=== Exercise data ===
++++++++++++++++++++

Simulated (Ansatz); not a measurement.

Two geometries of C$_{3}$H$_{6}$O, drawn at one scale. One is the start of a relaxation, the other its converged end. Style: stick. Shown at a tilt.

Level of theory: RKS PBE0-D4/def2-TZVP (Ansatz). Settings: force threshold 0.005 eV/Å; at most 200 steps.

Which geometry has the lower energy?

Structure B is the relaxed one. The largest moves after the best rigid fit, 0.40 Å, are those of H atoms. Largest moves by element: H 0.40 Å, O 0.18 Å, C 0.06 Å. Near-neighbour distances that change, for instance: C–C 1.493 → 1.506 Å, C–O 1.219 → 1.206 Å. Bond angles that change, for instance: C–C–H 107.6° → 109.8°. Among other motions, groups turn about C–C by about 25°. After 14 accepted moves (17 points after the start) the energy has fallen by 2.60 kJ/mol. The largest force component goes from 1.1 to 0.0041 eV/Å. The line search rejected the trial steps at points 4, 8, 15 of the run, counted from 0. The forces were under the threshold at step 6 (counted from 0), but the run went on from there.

++++++++++++++++++++

=== Work instruction ===
Retype, exactly and in full, the listing from its first line to the one holding "Which geometry has the lower energy?", both included.

=== Result ===
Simulated (Ansatz); not a measurement.

Two geometries of C$_{3}$H$_{6}$O, drawn at one scale. One is the start of a relaxation, the other its converged end. Style: stick. Shown at a tilt.

Level of theory: RKS PBE0-D4/def2-TZVP (Ansatz). Settings: force threshold 0.005 eV/Å; at most 200 steps.

Which geometry has the lower energy?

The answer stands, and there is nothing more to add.